• Dataset extract
******
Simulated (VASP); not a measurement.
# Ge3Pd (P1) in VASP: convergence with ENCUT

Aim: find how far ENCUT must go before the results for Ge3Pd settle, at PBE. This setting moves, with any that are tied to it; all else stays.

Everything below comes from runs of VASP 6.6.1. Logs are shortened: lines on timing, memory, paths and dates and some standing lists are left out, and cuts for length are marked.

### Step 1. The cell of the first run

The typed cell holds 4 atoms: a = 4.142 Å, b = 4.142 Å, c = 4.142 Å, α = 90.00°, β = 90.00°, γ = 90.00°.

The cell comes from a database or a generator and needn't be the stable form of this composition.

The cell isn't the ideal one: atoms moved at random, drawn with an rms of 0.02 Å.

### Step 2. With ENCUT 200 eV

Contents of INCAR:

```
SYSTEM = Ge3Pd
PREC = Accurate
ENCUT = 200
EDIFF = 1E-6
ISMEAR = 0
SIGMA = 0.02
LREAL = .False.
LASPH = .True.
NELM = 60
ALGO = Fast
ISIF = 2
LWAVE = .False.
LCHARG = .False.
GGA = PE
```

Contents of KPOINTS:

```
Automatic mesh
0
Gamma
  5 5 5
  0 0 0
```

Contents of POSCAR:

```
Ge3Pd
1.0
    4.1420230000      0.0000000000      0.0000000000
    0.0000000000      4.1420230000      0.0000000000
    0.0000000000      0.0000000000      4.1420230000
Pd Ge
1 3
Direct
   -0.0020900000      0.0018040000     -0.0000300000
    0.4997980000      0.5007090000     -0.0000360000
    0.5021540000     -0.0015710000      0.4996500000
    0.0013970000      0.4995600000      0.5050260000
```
******

• Assigned task
Print the material verbatim, all of it.

• Expected answer
Simulated (VASP); not a measurement.
# Ge3Pd (P1) in VASP: convergence with ENCUT

Aim: find how far ENCUT must go before the results for Ge3Pd settle, at PBE. This setting moves, with any that are tied to it; all else stays.

Everything below comes from runs of VASP 6.6.1. Logs are shortened: lines on timing, memory, paths and dates and some standing lists are left out, and cuts for length are marked.

### Step 1. The cell of the first run

The typed cell holds 4 atoms: a = 4.142 Å, b = 4.142 Å, c = 4.142 Å, α = 90.00°, β = 90.00°, γ = 90.00°.

The cell comes from a database or a generator and needn't be the stable form of this composition.

The cell isn't the ideal one: atoms moved at random, drawn with an rms of 0.02 Å.

### Step 2. With ENCUT 200 eV

Contents of INCAR:

```
SYSTEM = Ge3Pd
PREC = Accurate
ENCUT = 200
EDIFF = 1E-6
ISMEAR = 0
SIGMA = 0.02
LREAL = .False.
LASPH = .True.
NELM = 60
ALGO = Fast
ISIF = 2
LWAVE = .False.
LCHARG = .False.
GGA = PE
```

Contents of KPOINTS:

```
Automatic mesh
0
Gamma
  5 5 5
  0 0 0
```

Contents of POSCAR:

```
Ge3Pd
1.0
    4.1420230000      0.0000000000      0.0000000000
    0.0000000000      4.1420230000      0.0000000000
    0.0000000000      0.0000000000      4.1420230000
Pd Ge
1 3
Direct
   -0.0020900000      0.0018040000     -0.0000300000
    0.4997980000      0.5007090000     -0.0000360000
    0.5021540000     -0.0015710000      0.4996500000
    0.0013970000      0.4995600000      0.5050260000
```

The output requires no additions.